**Work request:** Line by line, retype the material below exactly, from its first line up to and including the one holding "Starting moments: Mn 3.95, -3.95 μB.".

- - - - -
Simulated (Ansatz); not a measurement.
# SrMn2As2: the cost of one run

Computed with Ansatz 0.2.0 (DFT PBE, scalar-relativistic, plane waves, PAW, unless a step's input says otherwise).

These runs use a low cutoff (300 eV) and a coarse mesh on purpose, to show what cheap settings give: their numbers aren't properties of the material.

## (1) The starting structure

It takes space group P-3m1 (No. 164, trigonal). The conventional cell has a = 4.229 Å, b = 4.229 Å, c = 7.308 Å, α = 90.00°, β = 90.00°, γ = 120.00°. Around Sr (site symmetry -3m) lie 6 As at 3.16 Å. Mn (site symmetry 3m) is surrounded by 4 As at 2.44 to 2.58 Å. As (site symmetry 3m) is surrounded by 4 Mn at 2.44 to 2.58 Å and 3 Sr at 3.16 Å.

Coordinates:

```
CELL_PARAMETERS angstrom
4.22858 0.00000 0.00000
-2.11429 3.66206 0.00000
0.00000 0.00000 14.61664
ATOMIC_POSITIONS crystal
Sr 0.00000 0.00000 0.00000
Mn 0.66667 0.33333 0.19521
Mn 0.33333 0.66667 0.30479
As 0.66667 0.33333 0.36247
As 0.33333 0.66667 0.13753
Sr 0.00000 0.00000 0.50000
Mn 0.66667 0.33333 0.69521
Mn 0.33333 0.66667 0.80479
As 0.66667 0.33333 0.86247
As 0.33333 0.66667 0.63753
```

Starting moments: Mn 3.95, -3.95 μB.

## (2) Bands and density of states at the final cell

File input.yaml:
- - - - -

**Solution:**
Simulated (Ansatz); not a measurement.
# SrMn2As2: the cost of one run

Computed with Ansatz 0.2.0 (DFT PBE, scalar-relativistic, plane waves, PAW, unless a step's input says otherwise).

These runs use a low cutoff (300 eV) and a coarse mesh on purpose, to show what cheap settings give: their numbers aren't properties of the material.

## (1) The starting structure

It takes space group P-3m1 (No. 164, trigonal). The conventional cell has a = 4.229 Å, b = 4.229 Å, c = 7.308 Å, α = 90.00°, β = 90.00°, γ = 120.00°. Around Sr (site symmetry -3m) lie 6 As at 3.16 Å. Mn (site symmetry 3m) is surrounded by 4 As at 2.44 to 2.58 Å. As (site symmetry 3m) is surrounded by 4 Mn at 2.44 to 2.58 Å and 3 Sr at 3.16 Å.

Coordinates:

```
CELL_PARAMETERS angstrom
4.22858 0.00000 0.00000
-2.11429 3.66206 0.00000
0.00000 0.00000 14.61664
ATOMIC_POSITIONS crystal
Sr 0.00000 0.00000 0.00000
Mn 0.66667 0.33333 0.19521
Mn 0.33333 0.66667 0.30479
As 0.66667 0.33333 0.36247
As 0.33333 0.66667 0.13753
Sr 0.00000 0.00000 0.50000
Mn 0.66667 0.33333 0.69521
Mn 0.33333 0.66667 0.80479
As 0.66667 0.33333 0.86247
As 0.33333 0.66667 0.63753
```

Starting moments: Mn 3.95, -3.95 μB.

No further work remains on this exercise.